ASSIGNMENT
Line by line, copy the material below exactly.

+++ INFORMATION SUPPLIED +++
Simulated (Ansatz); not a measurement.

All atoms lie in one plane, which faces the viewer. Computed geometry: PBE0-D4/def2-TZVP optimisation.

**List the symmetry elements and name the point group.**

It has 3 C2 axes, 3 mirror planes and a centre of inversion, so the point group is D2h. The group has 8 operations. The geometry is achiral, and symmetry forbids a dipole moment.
+++

TASK OUTPUT
Simulated (Ansatz); not a measurement.

All atoms lie in one plane, which faces the viewer. Computed geometry: PBE0-D4/def2-TZVP optimisation.

**List the symmetry elements and name the point group.**

It has 3 C2 axes, 3 mirror planes and a centre of inversion, so the point group is D2h. The group has 8 operations. The geometry is achiral, and symmetry forbids a dipole moment.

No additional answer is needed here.